┄┄┄┄┄┄┄┄┄┄
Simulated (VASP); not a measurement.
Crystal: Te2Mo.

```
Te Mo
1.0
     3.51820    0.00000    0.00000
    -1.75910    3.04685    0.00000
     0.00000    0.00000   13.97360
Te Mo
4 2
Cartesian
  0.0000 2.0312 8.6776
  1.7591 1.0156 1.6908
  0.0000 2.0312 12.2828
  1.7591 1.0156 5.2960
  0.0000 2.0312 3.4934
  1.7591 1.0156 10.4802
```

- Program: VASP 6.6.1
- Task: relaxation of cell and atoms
┄┄┄┄┄┄┄┄┄┄

Work request >> An exact copy of every entry is what's needed, so retype them all.

Exercise output >>
Simulated (VASP); not a measurement.
Crystal: Te2Mo.

```
Te Mo
1.0
     3.51820    0.00000    0.00000
    -1.75910    3.04685    0.00000
     0.00000    0.00000   13.97360
Te Mo
4 2
Cartesian
  0.0000 2.0312 8.6776
  1.7591 1.0156 1.6908
  0.0000 2.0312 12.2828
  1.7591 1.0156 5.2960
  0.0000 2.0312 3.4934
  1.7591 1.0156 10.4802
```

- Program: VASP 6.6.1
- Task: relaxation of cell and atoms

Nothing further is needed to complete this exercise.